## WORK INSTRUCTION
Copy the listing below line for line, from its opening line to the one with "Vzz is the sum", both included; stop there.

## SOURCE MATERIAL
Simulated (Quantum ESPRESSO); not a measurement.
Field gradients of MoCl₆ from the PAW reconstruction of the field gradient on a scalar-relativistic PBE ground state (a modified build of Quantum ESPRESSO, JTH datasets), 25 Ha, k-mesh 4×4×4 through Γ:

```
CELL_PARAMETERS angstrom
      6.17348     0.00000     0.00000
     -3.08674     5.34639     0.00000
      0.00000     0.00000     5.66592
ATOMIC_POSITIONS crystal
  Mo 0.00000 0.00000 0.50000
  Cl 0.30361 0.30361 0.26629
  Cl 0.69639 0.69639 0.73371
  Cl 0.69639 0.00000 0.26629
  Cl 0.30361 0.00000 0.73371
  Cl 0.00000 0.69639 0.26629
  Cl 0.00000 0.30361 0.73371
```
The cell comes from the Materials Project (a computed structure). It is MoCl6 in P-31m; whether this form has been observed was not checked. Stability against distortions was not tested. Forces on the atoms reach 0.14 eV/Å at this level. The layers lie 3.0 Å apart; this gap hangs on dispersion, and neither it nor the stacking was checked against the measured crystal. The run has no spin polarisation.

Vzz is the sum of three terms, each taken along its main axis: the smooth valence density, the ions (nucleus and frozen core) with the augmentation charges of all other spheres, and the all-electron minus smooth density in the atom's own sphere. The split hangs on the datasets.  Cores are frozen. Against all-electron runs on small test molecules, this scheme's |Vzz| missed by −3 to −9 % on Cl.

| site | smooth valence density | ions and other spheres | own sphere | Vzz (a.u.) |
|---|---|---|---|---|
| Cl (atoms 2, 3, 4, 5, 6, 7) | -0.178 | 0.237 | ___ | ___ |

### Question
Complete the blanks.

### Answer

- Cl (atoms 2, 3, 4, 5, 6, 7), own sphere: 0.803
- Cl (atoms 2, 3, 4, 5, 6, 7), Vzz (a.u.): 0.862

## SOLUTION
Simulated (Quantum ESPRESSO); not a measurement.
Field gradients of MoCl₆ from the PAW reconstruction of the field gradient on a scalar-relativistic PBE ground state (a modified build of Quantum ESPRESSO, JTH datasets), 25 Ha, k-mesh 4×4×4 through Γ:

```
CELL_PARAMETERS angstrom
      6.17348     0.00000     0.00000
     -3.08674     5.34639     0.00000
      0.00000     0.00000     5.66592
ATOMIC_POSITIONS crystal
  Mo 0.00000 0.00000 0.50000
  Cl 0.30361 0.30361 0.26629
  Cl 0.69639 0.69639 0.73371
  Cl 0.69639 0.00000 0.26629
  Cl 0.30361 0.00000 0.73371
  Cl 0.00000 0.69639 0.26629
  Cl 0.00000 0.30361 0.73371
```
The cell comes from the Materials Project (a computed structure). It is MoCl6 in P-31m; whether this form has been observed was not checked. Stability against distortions was not tested. Forces on the atoms reach 0.14 eV/Å at this level. The layers lie 3.0 Å apart; this gap hangs on dispersion, and neither it nor the stacking was checked against the measured crystal. The run has no spin polarisation.

Vzz is the sum of three terms, each taken along its main axis: the smooth valence density, the ions (nucleus and frozen core) with the augmentation charges of all other spheres, and the all-electron minus smooth density in the atom's own sphere. The split hangs on the datasets.  Cores are frozen. Against all-electron runs on small test molecules, this scheme's |Vzz| missed by −3 to −9 % on Cl.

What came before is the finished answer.